Among the records below, find the line that has "parent (meV/atom) |"; from there, give the lines again exactly, and stop after the line that has "0.45 | 27.80 |".

▬▬▬
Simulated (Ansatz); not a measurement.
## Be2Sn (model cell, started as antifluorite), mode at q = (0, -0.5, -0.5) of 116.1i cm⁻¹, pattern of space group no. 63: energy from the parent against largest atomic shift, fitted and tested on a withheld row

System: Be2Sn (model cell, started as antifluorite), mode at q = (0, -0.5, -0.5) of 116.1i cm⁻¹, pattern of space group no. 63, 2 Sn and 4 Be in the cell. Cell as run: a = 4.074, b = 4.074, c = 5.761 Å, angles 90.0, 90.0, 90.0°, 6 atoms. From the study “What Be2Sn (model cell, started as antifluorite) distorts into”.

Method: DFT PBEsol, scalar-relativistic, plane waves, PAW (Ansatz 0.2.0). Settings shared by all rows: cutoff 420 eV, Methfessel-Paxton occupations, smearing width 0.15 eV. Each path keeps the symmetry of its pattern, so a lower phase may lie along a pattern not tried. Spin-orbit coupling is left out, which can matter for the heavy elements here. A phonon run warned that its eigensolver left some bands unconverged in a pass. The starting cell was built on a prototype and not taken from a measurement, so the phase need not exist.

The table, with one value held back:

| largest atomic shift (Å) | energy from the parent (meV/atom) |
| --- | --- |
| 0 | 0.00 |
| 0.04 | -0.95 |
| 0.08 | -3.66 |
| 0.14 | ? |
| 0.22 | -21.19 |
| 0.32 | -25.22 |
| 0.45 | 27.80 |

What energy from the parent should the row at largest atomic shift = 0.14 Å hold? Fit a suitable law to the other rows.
▬▬▬

Written response:
| largest atomic shift (Å) | energy from the parent (meV/atom) |
| --- | --- |
| 0 | 0.00 |
| 0.04 | -0.95 |
| 0.08 | -3.66 |
| 0.14 | ? |
| 0.22 | -21.19 |
| 0.32 | -25.22 |
| 0.45 | 27.80 |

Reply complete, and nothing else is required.